Entries supplied:
◆ ◆ ◆ ◆ ◆

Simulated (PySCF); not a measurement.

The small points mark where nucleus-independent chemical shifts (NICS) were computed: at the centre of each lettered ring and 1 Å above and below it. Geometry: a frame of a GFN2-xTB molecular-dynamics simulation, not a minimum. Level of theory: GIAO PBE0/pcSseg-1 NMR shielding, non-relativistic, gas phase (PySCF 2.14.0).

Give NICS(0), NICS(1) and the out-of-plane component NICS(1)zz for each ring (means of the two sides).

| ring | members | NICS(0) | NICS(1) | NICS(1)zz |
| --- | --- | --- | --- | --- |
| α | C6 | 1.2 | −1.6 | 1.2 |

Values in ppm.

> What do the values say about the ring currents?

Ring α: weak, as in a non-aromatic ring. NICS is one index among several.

◆ ◆ ◆ ◆ ◆

Requirement:
Above are the entries; repeat their lines exactly, from the first through the one that contains "the ring currents?".

Problem solution:
Simulated (PySCF); not a measurement.

The small points mark where nucleus-independent chemical shifts (NICS) were computed: at the centre of each lettered ring and 1 Å above and below it. Geometry: a frame of a GFN2-xTB molecular-dynamics simulation, not a minimum. Level of theory: GIAO PBE0/pcSseg-1 NMR shielding, non-relativistic, gas phase (PySCF 2.14.0).

Give NICS(0), NICS(1) and the out-of-plane component NICS(1)zz for each ring (means of the two sides).

| ring | members | NICS(0) | NICS(1) | NICS(1)zz |
| --- | --- | --- | --- | --- |
| α | C6 | 1.2 | −1.6 | 1.2 |

Values in ppm.

> What do the values say about the ring currents?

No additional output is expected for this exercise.